------ EXTRACTED ENTRIES

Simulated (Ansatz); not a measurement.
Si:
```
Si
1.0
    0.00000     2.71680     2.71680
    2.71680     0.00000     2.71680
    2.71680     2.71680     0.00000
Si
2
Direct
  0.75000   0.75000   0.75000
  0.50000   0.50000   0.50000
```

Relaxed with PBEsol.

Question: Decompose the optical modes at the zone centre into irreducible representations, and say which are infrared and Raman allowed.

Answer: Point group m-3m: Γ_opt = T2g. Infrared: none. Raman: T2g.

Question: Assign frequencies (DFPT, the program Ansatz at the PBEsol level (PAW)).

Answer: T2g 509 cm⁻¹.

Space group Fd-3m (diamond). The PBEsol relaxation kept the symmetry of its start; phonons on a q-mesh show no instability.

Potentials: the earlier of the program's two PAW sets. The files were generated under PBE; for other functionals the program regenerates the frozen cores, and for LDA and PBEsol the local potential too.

------------

REQUIREMENT
For each record above, print an exact copy.

TASK RESPONSE
Simulated (Ansatz); not a measurement.
Si:
```
Si
1.0
    0.00000     2.71680     2.71680
    2.71680     0.00000     2.71680
    2.71680     2.71680     0.00000
Si
2
Direct
  0.75000   0.75000   0.75000
  0.50000   0.50000   0.50000
```

Relaxed with PBEsol.

Question: Decompose the optical modes at the zone centre into irreducible representations, and say which are infrared and Raman allowed.

Answer: Point group m-3m: Γ_opt = T2g. Infrared: none. Raman: T2g.

Question: Assign frequencies (DFPT, the program Ansatz at the PBEsol level (PAW)).

Answer: T2g 509 cm⁻¹.

Space group Fd-3m (diamond). The PBEsol relaxation kept the symmetry of its start; phonons on a q-mesh show no instability.

Potentials: the earlier of the program's two PAW sets. The files were generated under PBE; for other functionals the program regenerates the frozen cores, and for LDA and PBEsol the local potential too.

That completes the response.